Task item:
For this exercise, transcribe all of the records exactly as given.

Extracted entries:
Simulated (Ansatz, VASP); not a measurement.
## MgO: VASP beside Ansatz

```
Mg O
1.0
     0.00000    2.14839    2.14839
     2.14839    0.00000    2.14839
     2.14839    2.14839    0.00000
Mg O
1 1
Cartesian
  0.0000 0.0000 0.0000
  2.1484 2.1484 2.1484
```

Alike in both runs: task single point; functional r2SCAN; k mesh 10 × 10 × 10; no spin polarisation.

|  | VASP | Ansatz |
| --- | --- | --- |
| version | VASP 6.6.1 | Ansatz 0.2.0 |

Response box:
Simulated (Ansatz, VASP); not a measurement.
## MgO: VASP beside Ansatz

```
Mg O
1.0
     0.00000    2.14839    2.14839
     2.14839    0.00000    2.14839
     2.14839    2.14839    0.00000
Mg O
1 1
Cartesian
  0.0000 0.0000 0.0000
  2.1484 2.1484 2.1484
```

Alike in both runs: task single point; functional r2SCAN; k mesh 10 × 10 × 10; no spin polarisation.

|  | VASP | Ansatz |
| --- | --- | --- |
| version | VASP 6.6.1 | Ansatz 0.2.0 |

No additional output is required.